REQUIREMENT: Below are the records; print them all without any alteration.

(Beginning of DATA EXTRACTS)

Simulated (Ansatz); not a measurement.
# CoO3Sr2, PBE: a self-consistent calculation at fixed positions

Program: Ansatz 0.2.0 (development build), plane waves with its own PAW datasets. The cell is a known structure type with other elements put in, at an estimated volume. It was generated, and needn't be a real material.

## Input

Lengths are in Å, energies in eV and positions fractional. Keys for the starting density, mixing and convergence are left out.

(End of DATA EXTRACTS)

TASK ANSWER:
Simulated (Ansatz); not a measurement.
# CoO3Sr2, PBE: a self-consistent calculation at fixed positions

Program: Ansatz 0.2.0 (development build), plane waves with its own PAW datasets. The cell is a known structure type with other elements put in, at an estimated volume. It was generated, and needn't be a real material.

## Input

Lengths are in Å, energies in eV and positions fractional. Keys for the starting density, mixing and convergence are left out.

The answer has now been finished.